Start of Block
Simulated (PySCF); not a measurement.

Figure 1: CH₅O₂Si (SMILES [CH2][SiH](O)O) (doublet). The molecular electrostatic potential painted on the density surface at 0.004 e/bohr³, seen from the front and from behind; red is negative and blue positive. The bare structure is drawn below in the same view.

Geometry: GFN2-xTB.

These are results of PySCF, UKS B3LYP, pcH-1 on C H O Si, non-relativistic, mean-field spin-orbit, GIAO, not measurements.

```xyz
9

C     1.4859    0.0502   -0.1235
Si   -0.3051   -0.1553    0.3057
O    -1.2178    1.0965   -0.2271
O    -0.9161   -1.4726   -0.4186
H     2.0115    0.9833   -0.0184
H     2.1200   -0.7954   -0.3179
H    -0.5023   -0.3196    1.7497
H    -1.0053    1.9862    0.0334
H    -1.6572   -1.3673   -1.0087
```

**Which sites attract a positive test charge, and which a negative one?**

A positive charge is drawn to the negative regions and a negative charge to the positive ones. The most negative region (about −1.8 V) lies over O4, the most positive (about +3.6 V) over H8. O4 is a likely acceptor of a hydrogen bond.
End of Block

### Work order:
The lines needed are the ones from the first line of the entries through the line that contains "a negative one?**", given again without any change.

### Answer area:
Simulated (PySCF); not a measurement.

Figure 1: CH₅O₂Si (SMILES [CH2][SiH](O)O) (doublet). The molecular electrostatic potential painted on the density surface at 0.004 e/bohr³, seen from the front and from behind; red is negative and blue positive. The bare structure is drawn below in the same view.

Geometry: GFN2-xTB.

These are results of PySCF, UKS B3LYP, pcH-1 on C H O Si, non-relativistic, mean-field spin-orbit, GIAO, not measurements.

```xyz
9

C     1.4859    0.0502   -0.1235
Si   -0.3051   -0.1553    0.3057
O    -1.2178    1.0965   -0.2271
O    -0.9161   -1.4726   -0.4186
H     2.0115    0.9833   -0.0184
H     2.1200   -0.7954   -0.3179
H    -0.5023   -0.3196    1.7497
H    -1.0053    1.9862    0.0334
H    -1.6572   -1.3673   -1.0087
```

**Which sites attract a positive test charge, and which a negative one?**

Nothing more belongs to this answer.